========================================
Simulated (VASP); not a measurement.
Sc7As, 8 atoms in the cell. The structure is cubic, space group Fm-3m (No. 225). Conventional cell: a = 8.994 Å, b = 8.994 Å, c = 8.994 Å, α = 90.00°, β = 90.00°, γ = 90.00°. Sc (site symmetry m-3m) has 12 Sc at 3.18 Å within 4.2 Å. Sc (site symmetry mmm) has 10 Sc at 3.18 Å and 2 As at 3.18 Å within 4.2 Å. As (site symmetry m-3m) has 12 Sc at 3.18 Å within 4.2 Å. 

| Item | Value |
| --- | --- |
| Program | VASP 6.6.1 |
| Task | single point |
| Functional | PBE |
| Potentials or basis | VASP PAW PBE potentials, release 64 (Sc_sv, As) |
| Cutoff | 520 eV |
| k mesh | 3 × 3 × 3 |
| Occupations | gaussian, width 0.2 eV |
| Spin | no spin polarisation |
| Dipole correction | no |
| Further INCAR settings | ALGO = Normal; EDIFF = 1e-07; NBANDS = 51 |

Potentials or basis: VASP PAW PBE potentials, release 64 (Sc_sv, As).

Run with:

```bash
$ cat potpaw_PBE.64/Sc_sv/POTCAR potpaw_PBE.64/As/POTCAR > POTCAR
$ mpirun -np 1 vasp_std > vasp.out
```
========================================

> Brief: Transcribe the records from their first line. Stop after the line with "(Sc_sv, As) |", including it.

> Response area:
Simulated (VASP); not a measurement.
Sc7As, 8 atoms in the cell. The structure is cubic, space group Fm-3m (No. 225). Conventional cell: a = 8.994 Å, b = 8.994 Å, c = 8.994 Å, α = 90.00°, β = 90.00°, γ = 90.00°. Sc (site symmetry m-3m) has 12 Sc at 3.18 Å within 4.2 Å. Sc (site symmetry mmm) has 10 Sc at 3.18 Å and 2 As at 3.18 Å within 4.2 Å. As (site symmetry m-3m) has 12 Sc at 3.18 Å within 4.2 Å. 

| Item | Value |
| --- | --- |
| Program | VASP 6.6.1 |
| Task | single point |
| Functional | PBE |
| Potentials or basis | VASP PAW PBE potentials, release 64 (Sc_sv, As) |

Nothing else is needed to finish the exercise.